++++ EXTRACTED RECORDS
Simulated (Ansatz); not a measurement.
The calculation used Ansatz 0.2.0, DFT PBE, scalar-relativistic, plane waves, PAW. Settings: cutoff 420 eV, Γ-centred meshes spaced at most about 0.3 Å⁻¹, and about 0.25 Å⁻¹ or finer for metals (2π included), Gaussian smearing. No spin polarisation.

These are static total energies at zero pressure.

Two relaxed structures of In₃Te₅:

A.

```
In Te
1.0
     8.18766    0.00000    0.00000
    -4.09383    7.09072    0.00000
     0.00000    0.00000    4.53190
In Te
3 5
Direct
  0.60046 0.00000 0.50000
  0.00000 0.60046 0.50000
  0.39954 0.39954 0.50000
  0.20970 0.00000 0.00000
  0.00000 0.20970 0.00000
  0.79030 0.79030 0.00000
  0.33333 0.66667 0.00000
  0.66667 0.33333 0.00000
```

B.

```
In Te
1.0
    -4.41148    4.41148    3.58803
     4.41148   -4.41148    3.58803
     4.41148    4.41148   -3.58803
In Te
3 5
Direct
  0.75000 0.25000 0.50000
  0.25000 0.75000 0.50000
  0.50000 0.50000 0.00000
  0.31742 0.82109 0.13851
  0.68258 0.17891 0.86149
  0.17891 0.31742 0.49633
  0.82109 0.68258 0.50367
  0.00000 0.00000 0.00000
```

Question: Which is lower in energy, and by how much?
++++++++

> **ACTIVITY**
Starting at the top of the data above, repeat every line exactly until the line containing "The calculation used" has been given, then stop.

> **WRITTEN SOLUTION**
Simulated (Ansatz); not a measurement.
The calculation used Ansatz 0.2.0, DFT PBE, scalar-relativistic, plane waves, PAW. Settings: cutoff 420 eV, Γ-centred meshes spaced at most about 0.3 Å⁻¹, and about 0.25 Å⁻¹ or finer for metals (2π included), Gaussian smearing. No spin polarisation.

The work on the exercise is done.